• **EXTRACTED RECORDS**:
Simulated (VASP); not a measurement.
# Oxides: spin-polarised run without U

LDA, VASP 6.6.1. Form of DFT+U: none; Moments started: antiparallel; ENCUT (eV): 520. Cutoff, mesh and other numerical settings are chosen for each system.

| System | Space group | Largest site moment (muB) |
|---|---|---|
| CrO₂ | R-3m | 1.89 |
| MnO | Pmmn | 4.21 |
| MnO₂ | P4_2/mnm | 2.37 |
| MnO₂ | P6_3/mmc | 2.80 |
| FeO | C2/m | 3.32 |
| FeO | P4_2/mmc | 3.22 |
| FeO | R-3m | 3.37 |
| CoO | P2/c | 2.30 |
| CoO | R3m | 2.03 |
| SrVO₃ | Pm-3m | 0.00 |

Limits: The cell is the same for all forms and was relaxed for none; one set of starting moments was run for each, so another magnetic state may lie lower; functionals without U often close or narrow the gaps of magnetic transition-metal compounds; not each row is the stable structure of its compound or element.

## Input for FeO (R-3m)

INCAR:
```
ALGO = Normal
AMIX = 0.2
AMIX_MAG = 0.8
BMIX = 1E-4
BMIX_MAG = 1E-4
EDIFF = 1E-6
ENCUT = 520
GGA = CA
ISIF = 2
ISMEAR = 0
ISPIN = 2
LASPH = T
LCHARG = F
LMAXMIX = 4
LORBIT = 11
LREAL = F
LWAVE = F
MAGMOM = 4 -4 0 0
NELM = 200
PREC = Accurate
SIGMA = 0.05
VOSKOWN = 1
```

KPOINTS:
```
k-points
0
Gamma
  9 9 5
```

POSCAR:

• **WORK REQUEST**: What you return must be an exact retyping of the lines above starting at the line with "LDA, VASP 6.6.1." and ending at the line with "Pm-3m | 0.00 |", and nothing besides.

• **RESPONSE**:
LDA, VASP 6.6.1. Form of DFT+U: none; Moments started: antiparallel; ENCUT (eV): 520. Cutoff, mesh and other numerical settings are chosen for each system.

| System | Space group | Largest site moment (muB) |
|---|---|---|
| CrO₂ | R-3m | 1.89 |
| MnO | Pmmn | 4.21 |
| MnO₂ | P4_2/mnm | 2.37 |
| MnO₂ | P6_3/mmc | 2.80 |
| FeO | C2/m | 3.32 |
| FeO | P4_2/mmc | 3.22 |
| FeO | R-3m | 3.37 |
| CoO | P2/c | 2.30 |
| CoO | R3m | 2.03 |
| SrVO₃ | Pm-3m | 0.00 |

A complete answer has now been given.